• [Brief]: Please copy, exactly as they appear below, the lines from the one containing "Records of electronic-structure calculations." through the one containing "### Twisted h-AlN/h-SiC".

+-------+

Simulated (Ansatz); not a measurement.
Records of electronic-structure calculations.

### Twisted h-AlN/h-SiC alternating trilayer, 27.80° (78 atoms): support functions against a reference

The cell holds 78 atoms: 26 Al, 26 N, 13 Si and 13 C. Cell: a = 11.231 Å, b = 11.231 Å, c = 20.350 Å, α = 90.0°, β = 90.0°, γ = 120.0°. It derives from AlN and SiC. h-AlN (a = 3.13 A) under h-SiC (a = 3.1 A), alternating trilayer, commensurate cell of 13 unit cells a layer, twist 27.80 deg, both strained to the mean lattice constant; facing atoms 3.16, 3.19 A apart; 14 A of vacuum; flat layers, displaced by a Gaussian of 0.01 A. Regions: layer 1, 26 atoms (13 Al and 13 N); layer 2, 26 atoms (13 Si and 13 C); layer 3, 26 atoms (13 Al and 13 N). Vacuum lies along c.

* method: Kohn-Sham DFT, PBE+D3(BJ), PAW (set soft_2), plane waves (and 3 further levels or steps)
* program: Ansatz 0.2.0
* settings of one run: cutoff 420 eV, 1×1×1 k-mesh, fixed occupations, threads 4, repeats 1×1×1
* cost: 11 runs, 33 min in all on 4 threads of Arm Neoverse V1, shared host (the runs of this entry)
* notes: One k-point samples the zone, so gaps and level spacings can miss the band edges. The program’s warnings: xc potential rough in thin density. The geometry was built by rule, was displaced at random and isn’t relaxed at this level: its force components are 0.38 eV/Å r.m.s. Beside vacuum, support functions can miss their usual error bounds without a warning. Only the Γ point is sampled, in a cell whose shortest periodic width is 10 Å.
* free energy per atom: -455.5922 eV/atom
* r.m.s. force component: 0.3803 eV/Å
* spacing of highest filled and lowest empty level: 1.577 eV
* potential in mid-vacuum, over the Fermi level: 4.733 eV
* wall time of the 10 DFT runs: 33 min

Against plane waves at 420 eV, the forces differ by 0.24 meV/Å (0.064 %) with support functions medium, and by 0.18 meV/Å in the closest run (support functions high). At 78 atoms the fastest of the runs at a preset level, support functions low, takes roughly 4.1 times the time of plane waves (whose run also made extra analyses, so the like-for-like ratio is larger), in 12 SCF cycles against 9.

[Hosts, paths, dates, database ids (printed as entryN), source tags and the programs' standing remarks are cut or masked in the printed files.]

+-------+

• [Solution]:
Records of electronic-structure calculations.

### Twisted h-AlN/h-SiC alternating trilayer, 27.80° (78 atoms): support functions against a reference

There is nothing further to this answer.